#### EXERCISE
Print the full listing below exactly, keeping every character as it stands.

#### DATA UNDER STUDY
- - - - - - -

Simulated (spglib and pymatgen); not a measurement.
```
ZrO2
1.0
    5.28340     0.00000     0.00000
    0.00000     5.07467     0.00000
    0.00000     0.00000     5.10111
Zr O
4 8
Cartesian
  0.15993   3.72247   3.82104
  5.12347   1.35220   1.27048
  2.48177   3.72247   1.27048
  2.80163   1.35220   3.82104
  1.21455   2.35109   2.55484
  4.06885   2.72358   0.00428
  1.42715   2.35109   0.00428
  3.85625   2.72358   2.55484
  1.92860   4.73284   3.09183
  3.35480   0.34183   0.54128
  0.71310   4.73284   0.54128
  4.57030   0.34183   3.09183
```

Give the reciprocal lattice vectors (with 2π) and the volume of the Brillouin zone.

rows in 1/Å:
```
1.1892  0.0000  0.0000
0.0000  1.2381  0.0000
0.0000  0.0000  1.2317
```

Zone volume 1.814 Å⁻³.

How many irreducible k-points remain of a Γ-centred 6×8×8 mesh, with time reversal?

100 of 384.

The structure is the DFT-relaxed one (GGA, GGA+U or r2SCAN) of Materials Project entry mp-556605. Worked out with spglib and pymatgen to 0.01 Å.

- - - - - - -

#### EXERCISE OUTPUT
Simulated (spglib and pymatgen); not a measurement.
```
ZrO2
1.0
    5.28340     0.00000     0.00000
    0.00000     5.07467     0.00000
    0.00000     0.00000     5.10111
Zr O
4 8
Cartesian
  0.15993   3.72247   3.82104
  5.12347   1.35220   1.27048
  2.48177   3.72247   1.27048
  2.80163   1.35220   3.82104
  1.21455   2.35109   2.55484
  4.06885   2.72358   0.00428
  1.42715   2.35109   0.00428
  3.85625   2.72358   2.55484
  1.92860   4.73284   3.09183
  3.35480   0.34183   0.54128
  0.71310   4.73284   0.54128
  4.57030   0.34183   3.09183
```

Give the reciprocal lattice vectors (with 2π) and the volume of the Brillouin zone.

rows in 1/Å:
```
1.1892  0.0000  0.0000
0.0000  1.2381  0.0000
0.0000  0.0000  1.2317
```

Zone volume 1.814 Å⁻³.

How many irreducible k-points remain of a Γ-centred 6×8×8 mesh, with time reversal?

100 of 384.

The structure is the DFT-relaxed one (GGA, GGA+U or r2SCAN) of Materials Project entry mp-556605. Worked out with spglib and pymatgen to 0.01 Å.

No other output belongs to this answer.